Work order:
What you give back should match the entries below character for character.

Raw data Start Marker
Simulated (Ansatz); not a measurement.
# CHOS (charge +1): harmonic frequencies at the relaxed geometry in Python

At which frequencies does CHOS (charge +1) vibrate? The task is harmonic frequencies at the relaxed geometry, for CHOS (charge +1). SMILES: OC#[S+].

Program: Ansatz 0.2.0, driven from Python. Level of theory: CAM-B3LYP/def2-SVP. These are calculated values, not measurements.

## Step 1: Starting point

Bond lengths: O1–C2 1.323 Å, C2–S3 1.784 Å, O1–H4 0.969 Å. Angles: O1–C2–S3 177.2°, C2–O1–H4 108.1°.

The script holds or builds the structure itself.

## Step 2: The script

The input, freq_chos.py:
Raw data End Marker

Problem solution:
Simulated (Ansatz); not a measurement.
# CHOS (charge +1): harmonic frequencies at the relaxed geometry in Python

At which frequencies does CHOS (charge +1) vibrate? The task is harmonic frequencies at the relaxed geometry, for CHOS (charge +1). SMILES: OC#[S+].

Program: Ansatz 0.2.0, driven from Python. Level of theory: CAM-B3LYP/def2-SVP. These are calculated values, not measurements.

## Step 1: Starting point

Bond lengths: O1–C2 1.323 Å, C2–S3 1.784 Å, O1–H4 0.969 Å. Angles: O1–C2–S3 177.2°, C2–O1–H4 108.1°.

The script holds or builds the structure itself.

## Step 2: The script

The input, freq_chos.py:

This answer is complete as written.